==================================================

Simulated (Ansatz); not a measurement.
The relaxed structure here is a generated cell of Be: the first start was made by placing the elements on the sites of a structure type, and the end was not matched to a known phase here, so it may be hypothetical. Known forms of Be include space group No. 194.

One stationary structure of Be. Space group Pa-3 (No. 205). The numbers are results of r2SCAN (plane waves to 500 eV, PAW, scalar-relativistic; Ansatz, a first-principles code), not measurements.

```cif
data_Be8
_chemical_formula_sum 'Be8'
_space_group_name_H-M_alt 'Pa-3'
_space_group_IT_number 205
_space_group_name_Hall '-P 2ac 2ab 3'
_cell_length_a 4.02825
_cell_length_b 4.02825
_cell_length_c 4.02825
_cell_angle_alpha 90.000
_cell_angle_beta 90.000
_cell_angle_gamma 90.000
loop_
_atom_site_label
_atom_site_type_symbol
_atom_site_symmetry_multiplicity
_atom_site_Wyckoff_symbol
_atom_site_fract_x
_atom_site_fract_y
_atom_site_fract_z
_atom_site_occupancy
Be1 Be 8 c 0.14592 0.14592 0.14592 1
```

==================================================

Brief
Transcribe the full listing, matching it exactly.

Task result
Simulated (Ansatz); not a measurement.
The relaxed structure here is a generated cell of Be: the first start was made by placing the elements on the sites of a structure type, and the end was not matched to a known phase here, so it may be hypothetical. Known forms of Be include space group No. 194.

One stationary structure of Be. Space group Pa-3 (No. 205). The numbers are results of r2SCAN (plane waves to 500 eV, PAW, scalar-relativistic; Ansatz, a first-principles code), not measurements.

```cif
data_Be8
_chemical_formula_sum 'Be8'
_space_group_name_H-M_alt 'Pa-3'
_space_group_IT_number 205
_space_group_name_Hall '-P 2ac 2ab 3'
_cell_length_a 4.02825
_cell_length_b 4.02825
_cell_length_c 4.02825
_cell_angle_alpha 90.000
_cell_angle_beta 90.000
_cell_angle_gamma 90.000
loop_
_atom_site_label
_atom_site_type_symbol
_atom_site_symmetry_multiplicity
_atom_site_Wyckoff_symbol
_atom_site_fract_x
_atom_site_fract_y
_atom_site_fract_z
_atom_site_occupancy
Be1 Be 8 c 0.14592 0.14592 0.14592 1
```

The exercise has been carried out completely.